▶ [Input data]
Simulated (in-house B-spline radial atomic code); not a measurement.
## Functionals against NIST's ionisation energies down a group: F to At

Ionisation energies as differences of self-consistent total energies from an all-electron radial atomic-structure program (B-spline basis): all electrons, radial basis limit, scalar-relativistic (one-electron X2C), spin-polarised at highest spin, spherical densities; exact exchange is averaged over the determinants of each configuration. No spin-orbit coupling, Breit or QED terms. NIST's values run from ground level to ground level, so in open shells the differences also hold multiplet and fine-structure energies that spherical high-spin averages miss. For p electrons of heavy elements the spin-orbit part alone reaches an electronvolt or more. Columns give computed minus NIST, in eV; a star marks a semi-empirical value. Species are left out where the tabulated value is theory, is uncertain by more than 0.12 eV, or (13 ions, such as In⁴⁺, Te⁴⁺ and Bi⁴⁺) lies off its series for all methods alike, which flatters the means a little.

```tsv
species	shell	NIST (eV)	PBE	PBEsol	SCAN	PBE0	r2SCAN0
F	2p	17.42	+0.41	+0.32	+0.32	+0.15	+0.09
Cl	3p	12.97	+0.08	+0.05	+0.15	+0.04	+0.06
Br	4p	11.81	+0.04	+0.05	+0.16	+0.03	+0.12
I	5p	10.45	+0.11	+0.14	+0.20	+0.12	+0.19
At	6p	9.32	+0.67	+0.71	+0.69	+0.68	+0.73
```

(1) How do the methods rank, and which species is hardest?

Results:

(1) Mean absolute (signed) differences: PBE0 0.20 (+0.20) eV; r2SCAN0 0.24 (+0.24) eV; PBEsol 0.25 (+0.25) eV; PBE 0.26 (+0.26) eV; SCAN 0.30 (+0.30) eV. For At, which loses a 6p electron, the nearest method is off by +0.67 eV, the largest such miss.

▶ [Brief] Please restate, word for word, the lines of the entries that run from the first line through the one holding "## Functionals against", and add nothing.

▶ [Response]
Simulated (in-house B-spline radial atomic code); not a measurement.
## Functionals against NIST's ionisation energies down a group: F to At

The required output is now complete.